▸ **Entries supplied**:
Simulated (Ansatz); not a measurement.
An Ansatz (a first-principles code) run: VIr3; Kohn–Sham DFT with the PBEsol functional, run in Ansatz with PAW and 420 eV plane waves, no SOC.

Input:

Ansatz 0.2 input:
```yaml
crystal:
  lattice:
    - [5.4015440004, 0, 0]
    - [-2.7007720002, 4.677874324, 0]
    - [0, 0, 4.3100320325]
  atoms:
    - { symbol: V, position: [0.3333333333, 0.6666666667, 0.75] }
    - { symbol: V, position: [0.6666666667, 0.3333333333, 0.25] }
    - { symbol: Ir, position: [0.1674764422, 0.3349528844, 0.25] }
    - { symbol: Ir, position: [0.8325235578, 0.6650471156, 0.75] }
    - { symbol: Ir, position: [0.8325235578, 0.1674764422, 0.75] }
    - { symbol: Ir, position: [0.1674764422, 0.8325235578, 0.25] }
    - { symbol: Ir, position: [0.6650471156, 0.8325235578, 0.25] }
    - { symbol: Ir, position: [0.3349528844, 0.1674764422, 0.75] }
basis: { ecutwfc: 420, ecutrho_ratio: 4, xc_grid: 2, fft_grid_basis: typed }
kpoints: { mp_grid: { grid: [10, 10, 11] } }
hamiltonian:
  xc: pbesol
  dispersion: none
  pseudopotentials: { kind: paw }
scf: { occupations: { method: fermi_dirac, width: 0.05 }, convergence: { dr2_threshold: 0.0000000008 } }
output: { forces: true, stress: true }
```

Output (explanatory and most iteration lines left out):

▸ **Work instruction**: Each record must be reproduced exactly, with nothing missing.

▸ **Response area**:
Simulated (Ansatz); not a measurement.
An Ansatz (a first-principles code) run: VIr3; Kohn–Sham DFT with the PBEsol functional, run in Ansatz with PAW and 420 eV plane waves, no SOC.

Input:

Ansatz 0.2 input:
```yaml
crystal:
  lattice:
    - [5.4015440004, 0, 0]
    - [-2.7007720002, 4.677874324, 0]
    - [0, 0, 4.3100320325]
  atoms:
    - { symbol: V, position: [0.3333333333, 0.6666666667, 0.75] }
    - { symbol: V, position: [0.6666666667, 0.3333333333, 0.25] }
    - { symbol: Ir, position: [0.1674764422, 0.3349528844, 0.25] }
    - { symbol: Ir, position: [0.8325235578, 0.6650471156, 0.75] }
    - { symbol: Ir, position: [0.8325235578, 0.1674764422, 0.75] }
    - { symbol: Ir, position: [0.1674764422, 0.8325235578, 0.25] }
    - { symbol: Ir, position: [0.6650471156, 0.8325235578, 0.25] }
    - { symbol: Ir, position: [0.3349528844, 0.1674764422, 0.75] }
basis: { ecutwfc: 420, ecutrho_ratio: 4, xc_grid: 2, fft_grid_basis: typed }
kpoints: { mp_grid: { grid: [10, 10, 11] } }
hamiltonian:
  xc: pbesol
  dispersion: none
  pseudopotentials: { kind: paw }
scf: { occupations: { method: fermi_dirac, width: 0.05 }, convergence: { dr2_threshold: 0.0000000008 } }
output: { forces: true, stress: true }
```

Output (explanatory and most iteration lines left out):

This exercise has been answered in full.